◆ **Work instruction**
Print the listing below from its opening line through the line holding "These are results", both ends included.

◆ **Extracted material**
--

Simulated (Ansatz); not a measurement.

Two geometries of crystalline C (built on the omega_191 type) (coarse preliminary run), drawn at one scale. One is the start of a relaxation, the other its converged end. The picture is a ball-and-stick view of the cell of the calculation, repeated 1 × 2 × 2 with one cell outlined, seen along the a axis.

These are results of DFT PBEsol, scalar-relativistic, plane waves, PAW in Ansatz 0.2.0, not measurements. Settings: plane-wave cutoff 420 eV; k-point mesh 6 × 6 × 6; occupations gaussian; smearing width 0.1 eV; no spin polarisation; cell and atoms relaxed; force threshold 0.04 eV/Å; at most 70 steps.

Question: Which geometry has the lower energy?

--

◆ **Response area**
Simulated (Ansatz); not a measurement.

Two geometries of crystalline C (built on the omega_191 type) (coarse preliminary run), drawn at one scale. One is the start of a relaxation, the other its converged end. The picture is a ball-and-stick view of the cell of the calculation, repeated 1 × 2 × 2 with one cell outlined, seen along the a axis.

These are results of DFT PBEsol, scalar-relativistic, plane waves, PAW in Ansatz 0.2.0, not measurements. Settings: plane-wave cutoff 420 eV; k-point mesh 6 × 6 × 6; occupations gaussian; smearing width 0.1 eV; no spin polarisation; cell and atoms relaxed; force threshold 0.04 eV/Å; at most 70 steps.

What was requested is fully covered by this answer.